▶ _Entries provided_
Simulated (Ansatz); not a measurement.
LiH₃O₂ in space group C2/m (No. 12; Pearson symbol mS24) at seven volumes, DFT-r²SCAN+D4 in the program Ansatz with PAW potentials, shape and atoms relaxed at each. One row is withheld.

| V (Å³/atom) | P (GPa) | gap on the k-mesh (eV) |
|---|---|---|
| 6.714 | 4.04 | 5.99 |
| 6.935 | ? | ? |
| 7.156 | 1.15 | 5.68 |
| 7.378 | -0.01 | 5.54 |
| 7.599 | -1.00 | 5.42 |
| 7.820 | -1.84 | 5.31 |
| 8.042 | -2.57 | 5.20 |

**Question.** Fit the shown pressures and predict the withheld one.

▶ _Requirement_
Each line must be set down again exactly as above, with no line omitted.

▶ _Exercise response_
Simulated (Ansatz); not a measurement.
LiH₃O₂ in space group C2/m (No. 12; Pearson symbol mS24) at seven volumes, DFT-r²SCAN+D4 in the program Ansatz with PAW potentials, shape and atoms relaxed at each. One row is withheld.

| V (Å³/atom) | P (GPa) | gap on the k-mesh (eV) |
|---|---|---|
| 6.714 | 4.04 | 5.99 |
| 6.935 | ? | ? |
| 7.156 | 1.15 | 5.68 |
| 7.378 | -0.01 | 5.54 |
| 7.599 | -1.00 | 5.42 |
| 7.820 | -1.84 | 5.31 |
| 8.042 | -2.57 | 5.20 |

**Question.** Fit the shown pressures and predict the withheld one.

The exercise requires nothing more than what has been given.